Work instruction: Every line from the one containing "Problem. Estimate the effect on the pressure." to the one containing "Solution. The pressure" in the records below, both included, must be set down exactly, and no other line.

━━━━

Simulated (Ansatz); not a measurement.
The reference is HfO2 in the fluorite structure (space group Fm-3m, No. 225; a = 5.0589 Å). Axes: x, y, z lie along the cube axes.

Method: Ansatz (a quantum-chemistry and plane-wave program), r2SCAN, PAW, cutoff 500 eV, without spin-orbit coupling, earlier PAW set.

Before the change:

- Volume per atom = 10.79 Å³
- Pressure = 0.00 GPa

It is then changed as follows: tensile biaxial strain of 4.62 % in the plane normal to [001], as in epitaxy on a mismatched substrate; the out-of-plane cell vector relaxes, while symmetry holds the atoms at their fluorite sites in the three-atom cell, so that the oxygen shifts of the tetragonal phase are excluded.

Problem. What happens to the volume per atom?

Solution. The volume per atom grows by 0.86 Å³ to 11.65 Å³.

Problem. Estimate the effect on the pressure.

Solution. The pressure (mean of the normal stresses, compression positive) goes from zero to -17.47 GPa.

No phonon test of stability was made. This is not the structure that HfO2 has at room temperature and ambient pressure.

━━━━

Exercise result:
Problem. Estimate the effect on the pressure.

Solution. The pressure (mean of the normal stresses, compression positive) goes from zero to -17.47 GPa.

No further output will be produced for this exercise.